▸ **ASSIGNMENT**: As the lines appear below, please set them down exactly, starting at the first and finishing with the one containing "### 1 The cell of the first run".

▸ **RECORDED DATA**:
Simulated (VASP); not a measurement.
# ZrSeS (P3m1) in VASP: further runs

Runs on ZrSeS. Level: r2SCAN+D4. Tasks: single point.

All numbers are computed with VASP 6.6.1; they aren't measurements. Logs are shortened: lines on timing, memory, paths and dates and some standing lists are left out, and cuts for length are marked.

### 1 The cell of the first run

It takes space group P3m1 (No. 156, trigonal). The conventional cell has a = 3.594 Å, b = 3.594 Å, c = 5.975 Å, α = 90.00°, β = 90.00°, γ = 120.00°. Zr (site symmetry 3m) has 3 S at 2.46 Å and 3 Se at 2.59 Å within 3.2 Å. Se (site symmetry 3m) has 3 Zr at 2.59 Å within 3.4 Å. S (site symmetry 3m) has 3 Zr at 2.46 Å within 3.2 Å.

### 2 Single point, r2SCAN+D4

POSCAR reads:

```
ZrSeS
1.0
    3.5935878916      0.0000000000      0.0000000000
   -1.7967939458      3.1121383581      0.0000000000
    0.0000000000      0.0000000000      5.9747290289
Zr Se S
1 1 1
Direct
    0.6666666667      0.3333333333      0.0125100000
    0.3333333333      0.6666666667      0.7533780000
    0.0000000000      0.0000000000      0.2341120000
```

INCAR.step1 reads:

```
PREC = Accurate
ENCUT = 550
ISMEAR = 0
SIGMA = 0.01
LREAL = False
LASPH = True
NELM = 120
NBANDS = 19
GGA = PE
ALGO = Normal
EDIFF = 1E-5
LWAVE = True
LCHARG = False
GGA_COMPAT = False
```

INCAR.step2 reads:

▸ **EXERCISE ANSWER**:
Simulated (VASP); not a measurement.
# ZrSeS (P3m1) in VASP: further runs

Runs on ZrSeS. Level: r2SCAN+D4. Tasks: single point.

All numbers are computed with VASP 6.6.1; they aren't measurements. Logs are shortened: lines on timing, memory, paths and dates and some standing lists are left out, and cuts for length are marked.

### 1 The cell of the first run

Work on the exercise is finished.